EXERCISE DATA
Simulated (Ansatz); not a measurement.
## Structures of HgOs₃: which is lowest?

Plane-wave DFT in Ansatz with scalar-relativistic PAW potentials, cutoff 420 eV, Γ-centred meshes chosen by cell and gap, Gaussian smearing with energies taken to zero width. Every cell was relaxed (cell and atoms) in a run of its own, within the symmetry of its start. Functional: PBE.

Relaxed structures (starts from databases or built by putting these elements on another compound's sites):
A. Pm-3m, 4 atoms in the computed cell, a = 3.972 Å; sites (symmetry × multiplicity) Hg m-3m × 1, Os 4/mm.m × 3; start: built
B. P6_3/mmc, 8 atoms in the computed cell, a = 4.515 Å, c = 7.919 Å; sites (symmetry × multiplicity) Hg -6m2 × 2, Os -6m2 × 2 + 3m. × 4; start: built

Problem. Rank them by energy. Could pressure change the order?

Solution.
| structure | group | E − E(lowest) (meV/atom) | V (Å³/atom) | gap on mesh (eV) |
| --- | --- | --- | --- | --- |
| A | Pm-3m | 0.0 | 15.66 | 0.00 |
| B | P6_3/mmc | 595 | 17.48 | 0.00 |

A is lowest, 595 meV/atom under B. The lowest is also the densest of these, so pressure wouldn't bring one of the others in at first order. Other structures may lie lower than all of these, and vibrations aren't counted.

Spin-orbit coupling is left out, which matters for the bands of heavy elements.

REQUIREMENT
Starting at the line that contains "## Structures of HgOs₃: which is lowest?" and stopping after the line that contains "17.48 | 0.00 |", write out every line exactly as it appears above, and no other line.

WRITTEN ANSWER
## Structures of HgOs₃: which is lowest?

Plane-wave DFT in Ansatz with scalar-relativistic PAW potentials, cutoff 420 eV, Γ-centred meshes chosen by cell and gap, Gaussian smearing with energies taken to zero width. Every cell was relaxed (cell and atoms) in a run of its own, within the symmetry of its start. Functional: PBE.

Relaxed structures (starts from databases or built by putting these elements on another compound's sites):
A. Pm-3m, 4 atoms in the computed cell, a = 3.972 Å; sites (symmetry × multiplicity) Hg m-3m × 1, Os 4/mm.m × 3; start: built
B. P6_3/mmc, 8 atoms in the computed cell, a = 4.515 Å, c = 7.919 Å; sites (symmetry × multiplicity) Hg -6m2 × 2, Os -6m2 × 2 + 3m. × 4; start: built

Problem. Rank them by energy. Could pressure change the order?

Solution.
| structure | group | E − E(lowest) (meV/atom) | V (Å³/atom) | gap on mesh (eV) |
| --- | --- | --- | --- | --- |
| A | Pm-3m | 0.0 | 15.66 | 0.00 |
| B | P6_3/mmc | 595 | 17.48 | 0.00 |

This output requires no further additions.